------ EXCERPTED RECORDS

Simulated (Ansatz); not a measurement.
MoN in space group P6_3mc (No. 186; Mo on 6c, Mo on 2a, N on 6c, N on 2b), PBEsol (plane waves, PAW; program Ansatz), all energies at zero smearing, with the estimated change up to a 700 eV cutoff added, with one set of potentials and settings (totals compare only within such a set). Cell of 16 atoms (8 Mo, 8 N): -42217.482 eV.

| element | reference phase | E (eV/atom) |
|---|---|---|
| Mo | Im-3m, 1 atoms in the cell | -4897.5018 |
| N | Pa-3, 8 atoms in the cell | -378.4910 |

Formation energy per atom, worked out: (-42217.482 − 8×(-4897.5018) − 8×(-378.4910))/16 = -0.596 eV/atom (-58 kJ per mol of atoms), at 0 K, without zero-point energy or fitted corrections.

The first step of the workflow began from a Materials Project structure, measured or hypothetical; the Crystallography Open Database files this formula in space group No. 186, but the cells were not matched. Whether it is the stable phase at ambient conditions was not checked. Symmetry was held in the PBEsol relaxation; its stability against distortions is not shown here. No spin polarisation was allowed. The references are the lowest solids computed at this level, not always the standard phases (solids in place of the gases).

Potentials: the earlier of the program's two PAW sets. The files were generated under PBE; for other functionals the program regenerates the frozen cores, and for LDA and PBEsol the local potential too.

------------

WORK REQUEST
In your reply, restate exactly the lines from the start of the records above through the line holding "Formation energy per", including both, and nothing else.

SOLUTION
Simulated (Ansatz); not a measurement.
MoN in space group P6_3mc (No. 186; Mo on 6c, Mo on 2a, N on 6c, N on 2b), PBEsol (plane waves, PAW; program Ansatz), all energies at zero smearing, with the estimated change up to a 700 eV cutoff added, with one set of potentials and settings (totals compare only within such a set). Cell of 16 atoms (8 Mo, 8 N): -42217.482 eV.

| element | reference phase | E (eV/atom) |
|---|---|---|
| Mo | Im-3m, 1 atoms in the cell | -4897.5018 |
| N | Pa-3, 8 atoms in the cell | -378.4910 |

Formation energy per atom, worked out: (-42217.482 − 8×(-4897.5018) − 8×(-378.4910))/16 = -0.596 eV/atom (-58 kJ per mol of atoms), at 0 K, without zero-point energy or fitted corrections.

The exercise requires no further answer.